Make an exact copy of every record that follows.

- Exercise data -

┄┄┄┄┄┄

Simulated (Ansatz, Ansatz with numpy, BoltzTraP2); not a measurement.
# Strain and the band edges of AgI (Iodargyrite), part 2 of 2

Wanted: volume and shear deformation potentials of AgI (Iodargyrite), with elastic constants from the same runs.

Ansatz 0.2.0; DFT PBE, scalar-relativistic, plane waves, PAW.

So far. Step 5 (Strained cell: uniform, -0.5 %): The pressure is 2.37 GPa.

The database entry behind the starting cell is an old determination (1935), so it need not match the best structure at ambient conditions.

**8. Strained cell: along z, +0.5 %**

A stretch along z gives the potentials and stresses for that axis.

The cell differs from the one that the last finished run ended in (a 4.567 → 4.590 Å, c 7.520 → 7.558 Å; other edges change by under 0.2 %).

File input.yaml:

┄┄┄┄┄┄

- Answer space -
Simulated (Ansatz, Ansatz with numpy, BoltzTraP2); not a measurement.
# Strain and the band edges of AgI (Iodargyrite), part 2 of 2

Wanted: volume and shear deformation potentials of AgI (Iodargyrite), with elastic constants from the same runs.

Ansatz 0.2.0; DFT PBE, scalar-relativistic, plane waves, PAW.

So far. Step 5 (Strained cell: uniform, -0.5 %): The pressure is 2.37 GPa.

The database entry behind the starting cell is an old determination (1935), so it need not match the best structure at ambient conditions.

**8. Strained cell: along z, +0.5 %**

A stretch along z gives the potentials and stresses for that axis.

The cell differs from the one that the last finished run ended in (a 4.567 → 4.590 Å, c 7.520 → 7.558 Å; other edges change by under 0.2 %).

File input.yaml:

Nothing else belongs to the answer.